> Required action
Restate word for word the lines of the data below, from the first through the one that has "Aim: repeat the".

# # #
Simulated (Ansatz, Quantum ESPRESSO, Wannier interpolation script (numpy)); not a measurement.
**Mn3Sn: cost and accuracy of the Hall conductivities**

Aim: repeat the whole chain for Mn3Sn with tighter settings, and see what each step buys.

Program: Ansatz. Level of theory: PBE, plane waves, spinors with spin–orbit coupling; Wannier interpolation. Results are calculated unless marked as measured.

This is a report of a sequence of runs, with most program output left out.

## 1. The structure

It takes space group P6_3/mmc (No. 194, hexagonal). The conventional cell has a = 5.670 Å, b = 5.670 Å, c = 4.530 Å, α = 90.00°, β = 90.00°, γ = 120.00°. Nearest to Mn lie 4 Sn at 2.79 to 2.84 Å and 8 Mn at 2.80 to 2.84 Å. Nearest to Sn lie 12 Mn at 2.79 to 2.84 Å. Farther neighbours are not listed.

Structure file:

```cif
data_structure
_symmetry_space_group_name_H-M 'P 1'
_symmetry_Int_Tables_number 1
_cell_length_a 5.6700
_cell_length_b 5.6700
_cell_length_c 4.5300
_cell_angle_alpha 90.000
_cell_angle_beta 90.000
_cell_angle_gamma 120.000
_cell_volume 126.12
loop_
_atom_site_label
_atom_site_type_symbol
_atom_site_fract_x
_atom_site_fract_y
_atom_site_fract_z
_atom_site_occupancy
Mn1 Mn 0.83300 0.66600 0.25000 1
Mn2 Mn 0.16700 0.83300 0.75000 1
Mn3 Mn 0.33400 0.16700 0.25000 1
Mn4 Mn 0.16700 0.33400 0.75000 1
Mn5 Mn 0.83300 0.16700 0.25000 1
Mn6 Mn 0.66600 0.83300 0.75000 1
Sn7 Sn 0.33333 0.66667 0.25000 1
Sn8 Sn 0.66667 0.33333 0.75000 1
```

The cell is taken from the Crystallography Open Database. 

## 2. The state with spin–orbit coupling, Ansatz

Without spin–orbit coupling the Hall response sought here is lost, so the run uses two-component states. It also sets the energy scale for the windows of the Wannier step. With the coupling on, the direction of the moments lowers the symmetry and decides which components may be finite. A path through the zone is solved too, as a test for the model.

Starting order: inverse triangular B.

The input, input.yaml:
# # #

> Written solution
Simulated (Ansatz, Quantum ESPRESSO, Wannier interpolation script (numpy)); not a measurement.
**Mn3Sn: cost and accuracy of the Hall conductivities**

Aim: repeat the whole chain for Mn3Sn with tighter settings, and see what each step buys.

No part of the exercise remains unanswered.